*** Block opens ***
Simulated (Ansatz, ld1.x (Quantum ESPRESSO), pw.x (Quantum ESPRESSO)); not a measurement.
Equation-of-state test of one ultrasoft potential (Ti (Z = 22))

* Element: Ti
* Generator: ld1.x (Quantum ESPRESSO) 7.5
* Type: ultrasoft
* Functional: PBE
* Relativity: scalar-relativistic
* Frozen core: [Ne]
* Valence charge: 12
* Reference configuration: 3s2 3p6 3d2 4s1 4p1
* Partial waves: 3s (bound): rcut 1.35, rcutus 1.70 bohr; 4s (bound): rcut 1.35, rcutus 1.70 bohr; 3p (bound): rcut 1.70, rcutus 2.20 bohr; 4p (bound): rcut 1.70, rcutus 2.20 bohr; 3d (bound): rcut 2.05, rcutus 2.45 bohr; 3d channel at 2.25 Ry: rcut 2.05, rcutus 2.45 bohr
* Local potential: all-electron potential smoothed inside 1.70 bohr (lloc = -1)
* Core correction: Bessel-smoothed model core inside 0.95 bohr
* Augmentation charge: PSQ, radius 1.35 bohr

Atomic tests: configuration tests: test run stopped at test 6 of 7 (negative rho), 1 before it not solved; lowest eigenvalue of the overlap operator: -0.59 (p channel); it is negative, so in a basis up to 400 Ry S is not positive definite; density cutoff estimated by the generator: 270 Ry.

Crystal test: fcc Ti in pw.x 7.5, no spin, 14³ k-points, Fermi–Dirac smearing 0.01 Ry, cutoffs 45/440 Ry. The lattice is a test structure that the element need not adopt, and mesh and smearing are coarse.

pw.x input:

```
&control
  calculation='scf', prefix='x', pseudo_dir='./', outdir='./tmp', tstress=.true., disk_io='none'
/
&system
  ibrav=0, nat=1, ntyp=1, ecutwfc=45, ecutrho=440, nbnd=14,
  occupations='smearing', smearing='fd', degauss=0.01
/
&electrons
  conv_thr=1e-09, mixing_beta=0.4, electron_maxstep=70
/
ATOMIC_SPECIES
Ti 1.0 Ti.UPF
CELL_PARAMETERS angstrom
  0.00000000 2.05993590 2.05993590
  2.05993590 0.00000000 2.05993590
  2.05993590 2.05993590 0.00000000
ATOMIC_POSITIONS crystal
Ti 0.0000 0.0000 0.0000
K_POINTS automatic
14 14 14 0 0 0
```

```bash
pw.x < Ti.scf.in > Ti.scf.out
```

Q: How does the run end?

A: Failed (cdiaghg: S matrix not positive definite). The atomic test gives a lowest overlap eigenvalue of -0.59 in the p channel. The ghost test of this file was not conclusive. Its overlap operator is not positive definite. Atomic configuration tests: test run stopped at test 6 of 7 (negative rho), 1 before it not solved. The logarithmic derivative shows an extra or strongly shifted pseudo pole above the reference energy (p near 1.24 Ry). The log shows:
*** Block closes ***

ASSIGNMENT: Write out only the lines that run from the line containing "Frozen core: [Ne]" through the line containing "(lloc = -1)", both included, exactly as they appear above.

EXERCISE RESULT:
* Frozen core: [Ne]
* Valence charge: 12
* Reference configuration: 3s2 3p6 3d2 4s1 4p1
* Partial waves: 3s (bound): rcut 1.35, rcutus 1.70 bohr; 4s (bound): rcut 1.35, rcutus 1.70 bohr; 3p (bound): rcut 1.70, rcutus 2.20 bohr; 4p (bound): rcut 1.70, rcutus 2.20 bohr; 3d (bound): rcut 2.05, rcutus 2.45 bohr; 3d channel at 2.25 Ry: rcut 2.05, rcutus 2.45 bohr
* Local potential: all-electron potential smoothed inside 1.70 bohr (lloc = -1)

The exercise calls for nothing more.